# [Extracted entries]
=== Section Start ===
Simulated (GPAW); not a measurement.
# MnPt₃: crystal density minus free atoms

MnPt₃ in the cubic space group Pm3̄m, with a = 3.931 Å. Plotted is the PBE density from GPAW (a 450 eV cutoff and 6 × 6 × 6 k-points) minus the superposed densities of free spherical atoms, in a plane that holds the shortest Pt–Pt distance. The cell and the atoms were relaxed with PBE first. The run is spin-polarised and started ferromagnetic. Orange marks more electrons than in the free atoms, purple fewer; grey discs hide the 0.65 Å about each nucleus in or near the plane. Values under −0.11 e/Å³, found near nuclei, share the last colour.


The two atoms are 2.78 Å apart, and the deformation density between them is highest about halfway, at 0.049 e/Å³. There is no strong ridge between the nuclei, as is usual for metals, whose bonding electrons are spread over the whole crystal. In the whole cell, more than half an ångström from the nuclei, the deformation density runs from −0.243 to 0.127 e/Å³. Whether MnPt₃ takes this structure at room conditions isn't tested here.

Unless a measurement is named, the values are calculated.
=== Section End ===

# [Work order]
The lines to retype run from the start of the entries through the line containing "The two atoms"; reproduce them exactly and add nothing.

# [Response]
Simulated (GPAW); not a measurement.
# MnPt₃: crystal density minus free atoms

MnPt₃ in the cubic space group Pm3̄m, with a = 3.931 Å. Plotted is the PBE density from GPAW (a 450 eV cutoff and 6 × 6 × 6 k-points) minus the superposed densities of free spherical atoms, in a plane that holds the shortest Pt–Pt distance. The cell and the atoms were relaxed with PBE first. The run is spin-polarised and started ferromagnetic. Orange marks more electrons than in the free atoms, purple fewer; grey discs hide the 0.65 Å about each nucleus in or near the plane. Values under −0.11 e/Å³, found near nuclei, share the last colour.


The two atoms are 2.78 Å apart, and the deformation density between them is highest about halfway, at 0.049 e/Å³. There is no strong ridge between the nuclei, as is usual for metals, whose bonding electrons are spread over the whole crystal. In the whole cell, more than half an ångström from the nuclei, the deformation density runs from −0.243 to 0.127 e/Å³. Whether MnPt₃ takes this structure at room conditions isn't tested here.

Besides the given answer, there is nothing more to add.